● PROVIDED INFORMATION
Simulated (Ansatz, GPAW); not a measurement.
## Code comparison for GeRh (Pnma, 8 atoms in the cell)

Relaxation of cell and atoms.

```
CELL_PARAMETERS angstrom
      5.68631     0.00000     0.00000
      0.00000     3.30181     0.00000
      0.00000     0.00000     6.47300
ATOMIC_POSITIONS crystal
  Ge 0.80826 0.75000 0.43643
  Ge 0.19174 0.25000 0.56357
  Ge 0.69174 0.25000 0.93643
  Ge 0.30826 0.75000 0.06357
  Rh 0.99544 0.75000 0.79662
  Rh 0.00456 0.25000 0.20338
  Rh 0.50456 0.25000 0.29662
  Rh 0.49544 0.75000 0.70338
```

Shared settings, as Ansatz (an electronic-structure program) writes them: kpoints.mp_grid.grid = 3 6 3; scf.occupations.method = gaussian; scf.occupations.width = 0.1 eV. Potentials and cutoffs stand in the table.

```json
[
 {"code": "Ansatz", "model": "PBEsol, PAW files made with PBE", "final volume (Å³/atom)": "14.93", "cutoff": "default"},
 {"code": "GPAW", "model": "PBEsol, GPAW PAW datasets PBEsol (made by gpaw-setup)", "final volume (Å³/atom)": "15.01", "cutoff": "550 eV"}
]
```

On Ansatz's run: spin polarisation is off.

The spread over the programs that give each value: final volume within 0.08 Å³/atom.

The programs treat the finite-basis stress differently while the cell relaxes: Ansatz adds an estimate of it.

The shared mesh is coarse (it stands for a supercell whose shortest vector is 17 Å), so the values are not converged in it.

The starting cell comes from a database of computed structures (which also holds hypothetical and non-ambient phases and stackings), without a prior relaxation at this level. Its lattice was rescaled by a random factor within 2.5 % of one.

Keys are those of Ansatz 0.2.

● ASSIGNED TASK
Please reproduce exactly the lines from the first one of the records above through the line containing "The programs treat", both included, and nothing else.

● RESPONSE BOX
Simulated (Ansatz, GPAW); not a measurement.
## Code comparison for GeRh (Pnma, 8 atoms in the cell)

Relaxation of cell and atoms.

```
CELL_PARAMETERS angstrom
      5.68631     0.00000     0.00000
      0.00000     3.30181     0.00000
      0.00000     0.00000     6.47300
ATOMIC_POSITIONS crystal
  Ge 0.80826 0.75000 0.43643
  Ge 0.19174 0.25000 0.56357
  Ge 0.69174 0.25000 0.93643
  Ge 0.30826 0.75000 0.06357
  Rh 0.99544 0.75000 0.79662
  Rh 0.00456 0.25000 0.20338
  Rh 0.50456 0.25000 0.29662
  Rh 0.49544 0.75000 0.70338
```

Shared settings, as Ansatz (an electronic-structure program) writes them: kpoints.mp_grid.grid = 3 6 3; scf.occupations.method = gaussian; scf.occupations.width = 0.1 eV. Potentials and cutoffs stand in the table.

```json
[
 {"code": "Ansatz", "model": "PBEsol, PAW files made with PBE", "final volume (Å³/atom)": "14.93", "cutoff": "default"},
 {"code": "GPAW", "model": "PBEsol, GPAW PAW datasets PBEsol (made by gpaw-setup)", "final volume (Å³/atom)": "15.01", "cutoff": "550 eV"}
]
```

On Ansatz's run: spin polarisation is off.

The spread over the programs that give each value: final volume within 0.08 Å³/atom.

The programs treat the finite-basis stress differently while the cell relaxes: Ansatz adds an estimate of it.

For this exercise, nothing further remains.